* _Exercise_
The reply should be an exact transcription of every record.

* _Study material_
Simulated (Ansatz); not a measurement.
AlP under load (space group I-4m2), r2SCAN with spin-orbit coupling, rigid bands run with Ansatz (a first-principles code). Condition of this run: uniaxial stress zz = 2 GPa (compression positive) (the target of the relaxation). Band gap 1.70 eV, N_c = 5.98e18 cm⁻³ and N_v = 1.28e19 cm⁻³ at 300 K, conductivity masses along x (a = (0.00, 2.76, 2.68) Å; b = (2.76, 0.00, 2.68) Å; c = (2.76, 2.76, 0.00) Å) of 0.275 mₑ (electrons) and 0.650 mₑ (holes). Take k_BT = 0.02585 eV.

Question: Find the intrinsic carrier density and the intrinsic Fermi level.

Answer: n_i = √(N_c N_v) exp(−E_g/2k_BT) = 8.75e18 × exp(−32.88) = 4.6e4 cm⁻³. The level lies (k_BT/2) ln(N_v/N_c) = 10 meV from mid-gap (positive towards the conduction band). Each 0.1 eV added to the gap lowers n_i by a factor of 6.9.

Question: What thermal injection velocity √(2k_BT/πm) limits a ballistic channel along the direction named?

* _Written reply_
Simulated (Ansatz); not a measurement.
AlP under load (space group I-4m2), r2SCAN with spin-orbit coupling, rigid bands run with Ansatz (a first-principles code). Condition of this run: uniaxial stress zz = 2 GPa (compression positive) (the target of the relaxation). Band gap 1.70 eV, N_c = 5.98e18 cm⁻³ and N_v = 1.28e19 cm⁻³ at 300 K, conductivity masses along x (a = (0.00, 2.76, 2.68) Å; b = (2.76, 0.00, 2.68) Å; c = (2.76, 2.76, 0.00) Å) of 0.275 mₑ (electrons) and 0.650 mₑ (holes). Take k_BT = 0.02585 eV.

Question: Find the intrinsic carrier density and the intrinsic Fermi level.

Answer: n_i = √(N_c N_v) exp(−E_g/2k_BT) = 8.75e18 × exp(−32.88) = 4.6e4 cm⁻³. The level lies (k_BT/2) ln(N_v/N_c) = 10 meV from mid-gap (positive towards the conduction band). Each 0.1 eV added to the gap lowers n_i by a factor of 6.9.

Question: What thermal injection velocity √(2k_BT/πm) limits a ballistic channel along the direction named?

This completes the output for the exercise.